Work item:
Could you write out every entry exactly as it stands?

Source data:
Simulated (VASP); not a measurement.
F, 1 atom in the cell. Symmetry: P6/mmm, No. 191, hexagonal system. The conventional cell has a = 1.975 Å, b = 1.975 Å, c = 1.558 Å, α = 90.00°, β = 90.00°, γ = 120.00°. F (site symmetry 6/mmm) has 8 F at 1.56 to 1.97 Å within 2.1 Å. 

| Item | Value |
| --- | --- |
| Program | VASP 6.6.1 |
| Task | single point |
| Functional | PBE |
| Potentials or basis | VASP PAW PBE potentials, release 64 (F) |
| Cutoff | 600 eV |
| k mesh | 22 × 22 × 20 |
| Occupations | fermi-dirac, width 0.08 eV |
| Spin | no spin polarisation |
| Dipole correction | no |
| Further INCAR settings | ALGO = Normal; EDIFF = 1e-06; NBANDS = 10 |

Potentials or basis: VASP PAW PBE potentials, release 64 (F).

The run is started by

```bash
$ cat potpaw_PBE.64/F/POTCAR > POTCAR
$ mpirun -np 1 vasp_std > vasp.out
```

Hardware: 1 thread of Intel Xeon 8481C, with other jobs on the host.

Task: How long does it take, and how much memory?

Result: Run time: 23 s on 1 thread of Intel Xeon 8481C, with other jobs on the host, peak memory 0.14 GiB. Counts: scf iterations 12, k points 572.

Worked solution:
Simulated (VASP); not a measurement.
F, 1 atom in the cell. Symmetry: P6/mmm, No. 191, hexagonal system. The conventional cell has a = 1.975 Å, b = 1.975 Å, c = 1.558 Å, α = 90.00°, β = 90.00°, γ = 120.00°. F (site symmetry 6/mmm) has 8 F at 1.56 to 1.97 Å within 2.1 Å. 

| Item | Value |
| --- | --- |
| Program | VASP 6.6.1 |
| Task | single point |
| Functional | PBE |
| Potentials or basis | VASP PAW PBE potentials, release 64 (F) |
| Cutoff | 600 eV |
| k mesh | 22 × 22 × 20 |
| Occupations | fermi-dirac, width 0.08 eV |
| Spin | no spin polarisation |
| Dipole correction | no |
| Further INCAR settings | ALGO = Normal; EDIFF = 1e-06; NBANDS = 10 |

Potentials or basis: VASP PAW PBE potentials, release 64 (F).

The run is started by

```bash
$ cat potpaw_PBE.64/F/POTCAR > POTCAR
$ mpirun -np 1 vasp_std > vasp.out
```

Hardware: 1 thread of Intel Xeon 8481C, with other jobs on the host.

Task: How long does it take, and how much memory?

Result: Run time: 23 s on 1 thread of Intel Xeon 8481C, with other jobs on the host, peak memory 0.14 GiB. Counts: scf iterations 12, k points 572.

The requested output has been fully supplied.